• **WORK ORDER**
Line by line, copy the material below exactly as given.

START INFORMATION SHOWN

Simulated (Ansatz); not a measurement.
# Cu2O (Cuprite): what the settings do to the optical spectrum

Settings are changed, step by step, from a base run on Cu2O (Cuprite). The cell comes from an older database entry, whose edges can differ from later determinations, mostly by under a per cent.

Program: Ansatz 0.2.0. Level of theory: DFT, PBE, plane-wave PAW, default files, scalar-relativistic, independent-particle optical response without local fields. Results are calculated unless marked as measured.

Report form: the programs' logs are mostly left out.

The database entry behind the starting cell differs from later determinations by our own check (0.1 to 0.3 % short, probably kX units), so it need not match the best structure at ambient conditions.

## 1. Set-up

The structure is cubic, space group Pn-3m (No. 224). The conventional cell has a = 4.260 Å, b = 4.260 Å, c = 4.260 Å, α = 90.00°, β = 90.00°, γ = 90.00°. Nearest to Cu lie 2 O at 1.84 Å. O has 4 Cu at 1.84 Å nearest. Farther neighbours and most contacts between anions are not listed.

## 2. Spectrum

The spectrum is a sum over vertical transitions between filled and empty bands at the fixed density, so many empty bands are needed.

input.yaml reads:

END INFORMATION SHOWN

• **TASK RESULT**
Simulated (Ansatz); not a measurement.
# Cu2O (Cuprite): what the settings do to the optical spectrum

Settings are changed, step by step, from a base run on Cu2O (Cuprite). The cell comes from an older database entry, whose edges can differ from later determinations, mostly by under a per cent.

Program: Ansatz 0.2.0. Level of theory: DFT, PBE, plane-wave PAW, default files, scalar-relativistic, independent-particle optical response without local fields. Results are calculated unless marked as measured.

Report form: the programs' logs are mostly left out.

The database entry behind the starting cell differs from later determinations by our own check (0.1 to 0.3 % short, probably kX units), so it need not match the best structure at ambient conditions.

## 1. Set-up

The structure is cubic, space group Pn-3m (No. 224). The conventional cell has a = 4.260 Å, b = 4.260 Å, c = 4.260 Å, α = 90.00°, β = 90.00°, γ = 90.00°. Nearest to Cu lie 2 O at 1.84 Å. O has 4 Cu at 1.84 Å nearest. Farther neighbours and most contacts between anions are not listed.

## 2. Spectrum

The spectrum is a sum over vertical transitions between filled and empty bands at the fixed density, so many empty bands are needed.

input.yaml reads:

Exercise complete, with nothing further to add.